* WORK INSTRUCTION
Exact reproduction required: print each line of the material below.

+++++
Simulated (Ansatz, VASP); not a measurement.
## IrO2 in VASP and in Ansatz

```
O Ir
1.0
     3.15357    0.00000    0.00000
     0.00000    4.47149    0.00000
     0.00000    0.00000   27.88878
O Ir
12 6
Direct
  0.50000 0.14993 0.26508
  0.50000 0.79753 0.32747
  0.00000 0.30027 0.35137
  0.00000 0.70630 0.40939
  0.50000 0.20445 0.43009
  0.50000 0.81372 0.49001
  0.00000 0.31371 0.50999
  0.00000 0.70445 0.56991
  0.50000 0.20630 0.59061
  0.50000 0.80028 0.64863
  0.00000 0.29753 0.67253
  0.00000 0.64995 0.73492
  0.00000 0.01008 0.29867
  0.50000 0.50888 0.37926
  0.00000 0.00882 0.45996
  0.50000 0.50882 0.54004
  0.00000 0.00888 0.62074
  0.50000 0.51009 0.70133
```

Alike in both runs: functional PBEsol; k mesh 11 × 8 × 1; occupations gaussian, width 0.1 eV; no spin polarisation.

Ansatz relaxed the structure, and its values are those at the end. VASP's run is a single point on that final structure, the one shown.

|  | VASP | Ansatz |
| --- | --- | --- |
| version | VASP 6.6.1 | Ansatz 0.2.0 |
+++++

* ANSWER AREA
Simulated (Ansatz, VASP); not a measurement.
## IrO2 in VASP and in Ansatz

```
O Ir
1.0
     3.15357    0.00000    0.00000
     0.00000    4.47149    0.00000
     0.00000    0.00000   27.88878
O Ir
12 6
Direct
  0.50000 0.14993 0.26508
  0.50000 0.79753 0.32747
  0.00000 0.30027 0.35137
  0.00000 0.70630 0.40939
  0.50000 0.20445 0.43009
  0.50000 0.81372 0.49001
  0.00000 0.31371 0.50999
  0.00000 0.70445 0.56991
  0.50000 0.20630 0.59061
  0.50000 0.80028 0.64863
  0.00000 0.29753 0.67253
  0.00000 0.64995 0.73492
  0.00000 0.01008 0.29867
  0.50000 0.50888 0.37926
  0.00000 0.00882 0.45996
  0.50000 0.50882 0.54004
  0.00000 0.00888 0.62074
  0.50000 0.51009 0.70133
```

Alike in both runs: functional PBEsol; k mesh 11 × 8 × 1; occupations gaussian, width 0.1 eV; no spin polarisation.

Ansatz relaxed the structure, and its values are those at the end. VASP's run is a single point on that final structure, the one shown.

|  | VASP | Ansatz |
| --- | --- | --- |
| version | VASP 6.6.1 | Ansatz 0.2.0 |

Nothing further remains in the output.